Start of Block
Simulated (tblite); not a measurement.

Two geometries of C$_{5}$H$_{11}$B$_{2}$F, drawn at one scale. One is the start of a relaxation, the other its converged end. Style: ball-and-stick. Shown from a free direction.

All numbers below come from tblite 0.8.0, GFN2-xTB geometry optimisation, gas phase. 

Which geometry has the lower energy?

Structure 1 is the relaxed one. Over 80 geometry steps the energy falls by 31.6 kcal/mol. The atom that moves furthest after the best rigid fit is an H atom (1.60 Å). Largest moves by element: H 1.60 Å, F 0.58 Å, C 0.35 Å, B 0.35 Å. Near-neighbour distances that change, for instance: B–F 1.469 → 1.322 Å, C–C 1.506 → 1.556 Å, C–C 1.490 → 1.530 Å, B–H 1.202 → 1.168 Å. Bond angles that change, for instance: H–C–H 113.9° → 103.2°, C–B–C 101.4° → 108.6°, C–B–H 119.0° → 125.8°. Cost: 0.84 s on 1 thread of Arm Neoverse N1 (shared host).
End of Block

• REQUIRED ACTION:
Reproduce exactly the first line of the listing and every line after it, through the one containing "Which geometry has the lower energy?". Nothing else belongs in the output.

• EXERCISE RESPONSE:
Simulated (tblite); not a measurement.

Two geometries of C$_{5}$H$_{11}$B$_{2}$F, drawn at one scale. One is the start of a relaxation, the other its converged end. Style: ball-and-stick. Shown from a free direction.

All numbers below come from tblite 0.8.0, GFN2-xTB geometry optimisation, gas phase. 

Which geometry has the lower energy?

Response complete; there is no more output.